*ACTION ITEM*
Use the entries below and reproduce exactly the lines from the one containing "- Potentials or" down to the one containing "What comes out?", both of them included.

*PROVIDED RECORDS*
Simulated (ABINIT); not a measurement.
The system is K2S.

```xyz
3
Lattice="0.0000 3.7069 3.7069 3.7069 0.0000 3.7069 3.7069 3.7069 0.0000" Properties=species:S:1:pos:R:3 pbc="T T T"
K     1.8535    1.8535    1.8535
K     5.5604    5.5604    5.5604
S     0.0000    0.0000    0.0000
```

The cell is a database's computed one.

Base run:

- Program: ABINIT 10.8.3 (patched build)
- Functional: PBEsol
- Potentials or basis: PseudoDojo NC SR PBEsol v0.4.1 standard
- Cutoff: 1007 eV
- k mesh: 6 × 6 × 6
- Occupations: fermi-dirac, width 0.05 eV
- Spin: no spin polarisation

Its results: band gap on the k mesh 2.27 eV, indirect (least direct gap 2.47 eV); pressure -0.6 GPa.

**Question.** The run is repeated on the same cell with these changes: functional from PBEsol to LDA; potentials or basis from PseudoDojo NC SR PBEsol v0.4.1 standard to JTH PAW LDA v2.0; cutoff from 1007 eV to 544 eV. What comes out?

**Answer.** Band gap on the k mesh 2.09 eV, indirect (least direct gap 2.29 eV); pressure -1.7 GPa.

*RESPONSE*
- Potentials or basis: PseudoDojo NC SR PBEsol v0.4.1 standard
- Cutoff: 1007 eV
- k mesh: 6 × 6 × 6
- Occupations: fermi-dirac, width 0.05 eV
- Spin: no spin polarisation

Its results: band gap on the k mesh 2.27 eV, indirect (least direct gap 2.47 eV); pressure -0.6 GPa.

**Question.** The run is repeated on the same cell with these changes: functional from PBEsol to LDA; potentials or basis from PseudoDojo NC SR PBEsol v0.4.1 standard to JTH PAW LDA v2.0; cutoff from 1007 eV to 544 eV. What comes out?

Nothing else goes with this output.